▸ Work task:
Can you return the records below exactly as they stand, but only from the first line through the one with "-14.05 eV |"?

▸ Dataset extract:
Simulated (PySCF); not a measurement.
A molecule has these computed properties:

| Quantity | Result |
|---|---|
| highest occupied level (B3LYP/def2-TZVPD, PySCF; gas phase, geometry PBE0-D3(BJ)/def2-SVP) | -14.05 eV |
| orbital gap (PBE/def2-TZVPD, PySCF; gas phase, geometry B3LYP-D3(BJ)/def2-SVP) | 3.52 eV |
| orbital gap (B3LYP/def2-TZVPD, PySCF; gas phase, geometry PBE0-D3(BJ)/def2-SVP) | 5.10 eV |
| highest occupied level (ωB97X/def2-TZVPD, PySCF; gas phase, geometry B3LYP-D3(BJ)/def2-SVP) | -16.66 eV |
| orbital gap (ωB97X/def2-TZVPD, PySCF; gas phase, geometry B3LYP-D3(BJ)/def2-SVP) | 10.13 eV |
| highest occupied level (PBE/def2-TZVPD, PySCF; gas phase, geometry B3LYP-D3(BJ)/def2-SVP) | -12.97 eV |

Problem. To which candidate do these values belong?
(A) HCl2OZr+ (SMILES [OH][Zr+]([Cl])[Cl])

▸ Answer section:
Simulated (PySCF); not a measurement.
A molecule has these computed properties:

| Quantity | Result |
|---|---|
| highest occupied level (B3LYP/def2-TZVPD, PySCF; gas phase, geometry PBE0-D3(BJ)/def2-SVP) | -14.05 eV |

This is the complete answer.